○ ○ ○ ○ ○ ○ ○

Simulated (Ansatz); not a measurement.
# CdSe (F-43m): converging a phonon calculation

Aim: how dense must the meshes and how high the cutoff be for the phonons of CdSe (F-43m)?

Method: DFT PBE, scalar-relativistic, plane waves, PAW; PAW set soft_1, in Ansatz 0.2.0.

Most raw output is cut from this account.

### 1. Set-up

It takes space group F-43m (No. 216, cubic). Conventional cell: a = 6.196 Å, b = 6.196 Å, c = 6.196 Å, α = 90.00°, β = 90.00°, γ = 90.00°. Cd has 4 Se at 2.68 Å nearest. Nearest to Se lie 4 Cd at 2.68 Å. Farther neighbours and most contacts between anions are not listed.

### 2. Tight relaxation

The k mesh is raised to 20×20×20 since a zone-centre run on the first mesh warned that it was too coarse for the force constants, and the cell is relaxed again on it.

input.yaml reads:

○ ○ ○ ○ ○ ○ ○

Requirement :: Print the lines above from the one with "### 2. Tight relaxation" through the one with "The k mesh is", both included, exactly as written and nothing more.

Solution ::
### 2. Tight relaxation

The k mesh is raised to 20×20×20 since a zone-centre run on the first mesh warned that it was too coarse for the force constants, and the cell is relaxed again on it.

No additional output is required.